As the lines appear below, please set them down exactly, starting at the first and finishing with the one containing "Problem. Order them".

##### Data for review #####

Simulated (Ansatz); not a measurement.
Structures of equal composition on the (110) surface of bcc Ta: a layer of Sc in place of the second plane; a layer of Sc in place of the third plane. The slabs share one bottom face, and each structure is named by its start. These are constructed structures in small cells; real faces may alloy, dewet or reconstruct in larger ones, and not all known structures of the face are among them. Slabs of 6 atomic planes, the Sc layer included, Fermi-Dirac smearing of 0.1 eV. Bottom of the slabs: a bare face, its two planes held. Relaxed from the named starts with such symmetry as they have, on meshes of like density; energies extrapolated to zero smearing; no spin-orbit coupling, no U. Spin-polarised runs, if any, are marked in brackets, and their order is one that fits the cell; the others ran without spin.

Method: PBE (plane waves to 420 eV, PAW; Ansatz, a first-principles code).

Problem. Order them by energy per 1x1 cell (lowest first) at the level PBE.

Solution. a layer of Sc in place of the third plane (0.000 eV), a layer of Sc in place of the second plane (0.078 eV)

#####

• [Exercise solution]
Simulated (Ansatz); not a measurement.
Structures of equal composition on the (110) surface of bcc Ta: a layer of Sc in place of the second plane; a layer of Sc in place of the third plane. The slabs share one bottom face, and each structure is named by its start. These are constructed structures in small cells; real faces may alloy, dewet or reconstruct in larger ones, and not all known structures of the face are among them. Slabs of 6 atomic planes, the Sc layer included, Fermi-Dirac smearing of 0.1 eV. Bottom of the slabs: a bare face, its two planes held. Relaxed from the named starts with such symmetry as they have, on meshes of like density; energies extrapolated to zero smearing; no spin-orbit coupling, no U. Spin-polarised runs, if any, are marked in brackets, and their order is one that fits the cell; the others ran without spin.

Method: PBE (plane waves to 420 eV, PAW; Ansatz, a first-principles code).

Problem. Order them by energy per 1x1 cell (lowest first) at the level PBE.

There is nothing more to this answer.